Copy each of the records exactly; leave nothing out.

──────── Record extracts
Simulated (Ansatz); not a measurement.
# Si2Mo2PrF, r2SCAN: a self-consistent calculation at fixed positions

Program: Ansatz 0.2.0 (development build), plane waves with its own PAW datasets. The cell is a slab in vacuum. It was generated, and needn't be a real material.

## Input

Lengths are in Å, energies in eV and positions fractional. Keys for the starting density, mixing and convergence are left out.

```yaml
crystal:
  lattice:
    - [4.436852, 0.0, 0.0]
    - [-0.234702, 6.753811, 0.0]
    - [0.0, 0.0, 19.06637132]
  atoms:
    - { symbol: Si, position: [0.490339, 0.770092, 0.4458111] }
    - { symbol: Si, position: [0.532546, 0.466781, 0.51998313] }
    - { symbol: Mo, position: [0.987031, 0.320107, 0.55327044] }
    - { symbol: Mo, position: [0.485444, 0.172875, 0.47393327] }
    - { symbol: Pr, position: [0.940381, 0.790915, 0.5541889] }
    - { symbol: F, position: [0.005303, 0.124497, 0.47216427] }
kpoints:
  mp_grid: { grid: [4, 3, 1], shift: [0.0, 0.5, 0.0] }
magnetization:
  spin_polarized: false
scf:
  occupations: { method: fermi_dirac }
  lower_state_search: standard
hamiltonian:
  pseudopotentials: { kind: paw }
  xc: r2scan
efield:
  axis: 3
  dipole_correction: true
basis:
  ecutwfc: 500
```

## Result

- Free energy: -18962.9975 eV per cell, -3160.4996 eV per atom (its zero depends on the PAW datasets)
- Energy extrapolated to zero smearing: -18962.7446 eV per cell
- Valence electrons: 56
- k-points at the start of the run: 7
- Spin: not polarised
────────────────

§ **Problem solution**
Simulated (Ansatz); not a measurement.
# Si2Mo2PrF, r2SCAN: a self-consistent calculation at fixed positions

Program: Ansatz 0.2.0 (development build), plane waves with its own PAW datasets. The cell is a slab in vacuum. It was generated, and needn't be a real material.

## Input

Lengths are in Å, energies in eV and positions fractional. Keys for the starting density, mixing and convergence are left out.

```yaml
crystal:
  lattice:
    - [4.436852, 0.0, 0.0]
    - [-0.234702, 6.753811, 0.0]
    - [0.0, 0.0, 19.06637132]
  atoms:
    - { symbol: Si, position: [0.490339, 0.770092, 0.4458111] }
    - { symbol: Si, position: [0.532546, 0.466781, 0.51998313] }
    - { symbol: Mo, position: [0.987031, 0.320107, 0.55327044] }
    - { symbol: Mo, position: [0.485444, 0.172875, 0.47393327] }
    - { symbol: Pr, position: [0.940381, 0.790915, 0.5541889] }
    - { symbol: F, position: [0.005303, 0.124497, 0.47216427] }
kpoints:
  mp_grid: { grid: [4, 3, 1], shift: [0.0, 0.5, 0.0] }
magnetization:
  spin_polarized: false
scf:
  occupations: { method: fermi_dirac }
  lower_state_search: standard
hamiltonian:
  pseudopotentials: { kind: paw }
  xc: r2scan
efield:
  axis: 3
  dipole_correction: true
basis:
  ecutwfc: 500
```

## Result

- Free energy: -18962.9975 eV per cell, -3160.4996 eV per atom (its zero depends on the PAW datasets)
- Energy extrapolated to zero smearing: -18962.7446 eV per cell
- Valence electrons: 56
- k-points at the start of the run: 7
- Spin: not polarised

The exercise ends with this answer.